- Record set
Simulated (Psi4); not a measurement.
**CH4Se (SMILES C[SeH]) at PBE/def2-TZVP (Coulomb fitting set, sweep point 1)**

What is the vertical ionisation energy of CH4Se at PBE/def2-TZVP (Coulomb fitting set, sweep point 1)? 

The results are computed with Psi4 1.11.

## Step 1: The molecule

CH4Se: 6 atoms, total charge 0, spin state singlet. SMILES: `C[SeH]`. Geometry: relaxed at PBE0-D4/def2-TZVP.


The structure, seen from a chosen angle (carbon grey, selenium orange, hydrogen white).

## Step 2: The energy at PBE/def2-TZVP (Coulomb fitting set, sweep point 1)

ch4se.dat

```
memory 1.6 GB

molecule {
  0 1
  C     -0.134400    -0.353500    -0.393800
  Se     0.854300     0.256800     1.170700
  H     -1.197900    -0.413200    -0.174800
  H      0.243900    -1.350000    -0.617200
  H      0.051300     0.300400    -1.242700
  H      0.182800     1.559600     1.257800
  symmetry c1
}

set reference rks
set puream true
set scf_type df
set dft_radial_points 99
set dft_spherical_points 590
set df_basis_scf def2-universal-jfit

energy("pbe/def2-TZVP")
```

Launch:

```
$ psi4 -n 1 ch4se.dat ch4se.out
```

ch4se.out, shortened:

- Work instruction
For this exercise, give every entry again exactly as it appears.

- Answer box
Simulated (Psi4); not a measurement.
**CH4Se (SMILES C[SeH]) at PBE/def2-TZVP (Coulomb fitting set, sweep point 1)**

What is the vertical ionisation energy of CH4Se at PBE/def2-TZVP (Coulomb fitting set, sweep point 1)? 

The results are computed with Psi4 1.11.

## Step 1: The molecule

CH4Se: 6 atoms, total charge 0, spin state singlet. SMILES: `C[SeH]`. Geometry: relaxed at PBE0-D4/def2-TZVP.


The structure, seen from a chosen angle (carbon grey, selenium orange, hydrogen white).

## Step 2: The energy at PBE/def2-TZVP (Coulomb fitting set, sweep point 1)

ch4se.dat

```
memory 1.6 GB

molecule {
  0 1
  C     -0.134400    -0.353500    -0.393800
  Se     0.854300     0.256800     1.170700
  H     -1.197900    -0.413200    -0.174800
  H      0.243900    -1.350000    -0.617200
  H      0.051300     0.300400    -1.242700
  H      0.182800     1.559600     1.257800
  symmetry c1
}

set reference rks
set puream true
set scf_type df
set dft_radial_points 99
set dft_spherical_points 590
set df_basis_scf def2-universal-jfit

energy("pbe/def2-TZVP")
```

Launch:

```
$ psi4 -n 1 ch4se.dat ch4se.out
```

ch4se.out, shortened:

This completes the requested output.